* **Work task**
With the records in front of you, set every one of them down exactly.

□ □ □ □ □

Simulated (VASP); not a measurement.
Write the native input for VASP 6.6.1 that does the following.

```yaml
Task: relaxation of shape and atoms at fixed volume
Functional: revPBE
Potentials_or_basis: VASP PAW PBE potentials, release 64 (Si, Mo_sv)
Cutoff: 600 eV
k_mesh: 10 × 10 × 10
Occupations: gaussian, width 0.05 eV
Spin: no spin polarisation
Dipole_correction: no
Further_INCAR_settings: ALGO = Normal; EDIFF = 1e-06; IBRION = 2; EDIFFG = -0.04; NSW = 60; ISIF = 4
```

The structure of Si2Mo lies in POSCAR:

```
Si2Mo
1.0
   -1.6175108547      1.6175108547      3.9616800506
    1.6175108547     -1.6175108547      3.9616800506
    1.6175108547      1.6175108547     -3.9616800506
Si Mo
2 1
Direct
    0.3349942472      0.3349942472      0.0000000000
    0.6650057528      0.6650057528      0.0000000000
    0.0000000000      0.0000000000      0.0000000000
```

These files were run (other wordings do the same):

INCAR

□ □ □ □ □

* **Written solution**
Simulated (VASP); not a measurement.
Write the native input for VASP 6.6.1 that does the following.

```yaml
Task: relaxation of shape and atoms at fixed volume
Functional: revPBE
Potentials_or_basis: VASP PAW PBE potentials, release 64 (Si, Mo_sv)
Cutoff: 600 eV
k_mesh: 10 × 10 × 10
Occupations: gaussian, width 0.05 eV
Spin: no spin polarisation
Dipole_correction: no
Further_INCAR_settings: ALGO = Normal; EDIFF = 1e-06; IBRION = 2; EDIFFG = -0.04; NSW = 60; ISIF = 4
```

The structure of Si2Mo lies in POSCAR:

```
Si2Mo
1.0
   -1.6175108547      1.6175108547      3.9616800506
    1.6175108547     -1.6175108547      3.9616800506
    1.6175108547      1.6175108547     -3.9616800506
Si Mo
2 1
Direct
    0.3349942472      0.3349942472      0.0000000000
    0.6650057528      0.6650057528      0.0000000000
    0.0000000000      0.0000000000      0.0000000000
```

These files were run (other wordings do the same):

INCAR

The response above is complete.